# PROVIDED MATERIAL
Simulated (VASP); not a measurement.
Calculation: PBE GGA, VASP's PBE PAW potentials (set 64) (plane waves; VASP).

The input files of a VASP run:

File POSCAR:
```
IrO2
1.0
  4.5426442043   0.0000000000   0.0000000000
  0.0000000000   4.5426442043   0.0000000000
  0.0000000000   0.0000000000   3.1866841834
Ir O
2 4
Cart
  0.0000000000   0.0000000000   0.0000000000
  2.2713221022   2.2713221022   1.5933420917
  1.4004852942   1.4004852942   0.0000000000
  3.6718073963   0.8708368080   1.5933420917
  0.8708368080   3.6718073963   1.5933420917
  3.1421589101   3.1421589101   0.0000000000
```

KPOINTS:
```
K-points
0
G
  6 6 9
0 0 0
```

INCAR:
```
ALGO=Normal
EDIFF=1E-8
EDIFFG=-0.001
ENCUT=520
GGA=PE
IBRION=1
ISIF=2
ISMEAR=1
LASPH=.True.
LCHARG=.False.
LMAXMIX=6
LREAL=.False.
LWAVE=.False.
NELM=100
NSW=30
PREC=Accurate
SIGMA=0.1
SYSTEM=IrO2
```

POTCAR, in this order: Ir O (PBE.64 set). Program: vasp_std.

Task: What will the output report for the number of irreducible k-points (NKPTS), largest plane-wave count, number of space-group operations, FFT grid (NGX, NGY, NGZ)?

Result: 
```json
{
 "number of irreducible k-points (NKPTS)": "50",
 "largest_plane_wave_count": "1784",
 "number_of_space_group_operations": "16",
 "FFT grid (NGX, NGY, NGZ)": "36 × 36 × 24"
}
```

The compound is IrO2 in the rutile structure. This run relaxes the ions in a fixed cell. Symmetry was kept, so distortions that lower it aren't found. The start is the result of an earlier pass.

# ASSIGNED TASK
"POTCAR, in this" marks the last line to print; print everything from the first line of the data through that line, unchanged, and nothing more.

# TASK ANSWER
Simulated (VASP); not a measurement.
Calculation: PBE GGA, VASP's PBE PAW potentials (set 64) (plane waves; VASP).

The input files of a VASP run:

File POSCAR:
```
IrO2
1.0
  4.5426442043   0.0000000000   0.0000000000
  0.0000000000   4.5426442043   0.0000000000
  0.0000000000   0.0000000000   3.1866841834
Ir O
2 4
Cart
  0.0000000000   0.0000000000   0.0000000000
  2.2713221022   2.2713221022   1.5933420917
  1.4004852942   1.4004852942   0.0000000000
  3.6718073963   0.8708368080   1.5933420917
  0.8708368080   3.6718073963   1.5933420917
  3.1421589101   3.1421589101   0.0000000000
```

KPOINTS:
```
K-points
0
G
  6 6 9
0 0 0
```

INCAR:
```
ALGO=Normal
EDIFF=1E-8
EDIFFG=-0.001
ENCUT=520
GGA=PE
IBRION=1
ISIF=2
ISMEAR=1
LASPH=.True.
LCHARG=.False.
LMAXMIX=6
LREAL=.False.
LWAVE=.False.
NELM=100
NSW=30
PREC=Accurate
SIGMA=0.1
SYSTEM=IrO2
```

POTCAR, in this order: Ir O (PBE.64 set). Program: vasp_std.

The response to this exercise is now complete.